START DATA EXTRACTS
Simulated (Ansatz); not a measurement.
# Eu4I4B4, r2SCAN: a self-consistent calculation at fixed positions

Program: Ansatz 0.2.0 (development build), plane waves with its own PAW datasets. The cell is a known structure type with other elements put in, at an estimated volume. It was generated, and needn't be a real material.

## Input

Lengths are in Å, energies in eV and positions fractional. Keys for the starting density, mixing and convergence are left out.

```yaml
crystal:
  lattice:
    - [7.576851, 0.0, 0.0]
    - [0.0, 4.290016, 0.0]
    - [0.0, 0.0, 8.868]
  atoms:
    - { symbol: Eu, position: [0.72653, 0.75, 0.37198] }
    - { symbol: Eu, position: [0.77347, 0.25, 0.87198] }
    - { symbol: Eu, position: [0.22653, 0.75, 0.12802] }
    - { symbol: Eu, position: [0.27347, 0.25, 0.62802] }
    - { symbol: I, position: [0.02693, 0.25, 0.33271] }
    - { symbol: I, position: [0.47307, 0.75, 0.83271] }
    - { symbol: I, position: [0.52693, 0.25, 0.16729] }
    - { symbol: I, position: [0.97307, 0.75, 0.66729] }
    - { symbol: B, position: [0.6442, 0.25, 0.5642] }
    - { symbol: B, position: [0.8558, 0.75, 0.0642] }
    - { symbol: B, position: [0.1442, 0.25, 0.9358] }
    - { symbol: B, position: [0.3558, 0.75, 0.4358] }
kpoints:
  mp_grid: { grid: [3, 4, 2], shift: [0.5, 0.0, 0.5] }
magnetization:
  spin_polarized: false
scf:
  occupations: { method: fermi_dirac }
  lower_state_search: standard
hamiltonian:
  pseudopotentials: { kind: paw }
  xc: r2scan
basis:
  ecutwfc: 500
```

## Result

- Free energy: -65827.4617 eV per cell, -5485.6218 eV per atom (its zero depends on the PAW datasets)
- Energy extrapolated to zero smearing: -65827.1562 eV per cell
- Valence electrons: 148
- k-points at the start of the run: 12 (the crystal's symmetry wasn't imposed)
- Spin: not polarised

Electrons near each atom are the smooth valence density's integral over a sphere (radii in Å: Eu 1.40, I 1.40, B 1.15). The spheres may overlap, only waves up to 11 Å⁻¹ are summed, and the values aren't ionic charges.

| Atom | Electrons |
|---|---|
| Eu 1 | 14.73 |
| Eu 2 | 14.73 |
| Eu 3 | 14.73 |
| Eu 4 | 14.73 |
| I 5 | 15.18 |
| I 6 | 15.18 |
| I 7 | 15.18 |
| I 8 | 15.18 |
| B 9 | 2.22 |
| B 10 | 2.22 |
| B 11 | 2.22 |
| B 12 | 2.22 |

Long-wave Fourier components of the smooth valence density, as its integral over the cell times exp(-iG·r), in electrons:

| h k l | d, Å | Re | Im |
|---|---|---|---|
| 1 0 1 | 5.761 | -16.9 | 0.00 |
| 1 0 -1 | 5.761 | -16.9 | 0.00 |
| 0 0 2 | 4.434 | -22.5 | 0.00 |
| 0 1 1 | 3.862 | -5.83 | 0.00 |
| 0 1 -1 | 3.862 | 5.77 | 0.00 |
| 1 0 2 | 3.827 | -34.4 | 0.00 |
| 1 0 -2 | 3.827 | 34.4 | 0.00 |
END DATA EXTRACTS

> **EXERCISE**
Your output should be an exact copy of the lines from the top of the listing above to the line with "# Eu4I4B4, r2SCAN: a", both ends included.

> **EXERCISE RESPONSE**
Simulated (Ansatz); not a measurement.
# Eu4I4B4, r2SCAN: a self-consistent calculation at fixed positions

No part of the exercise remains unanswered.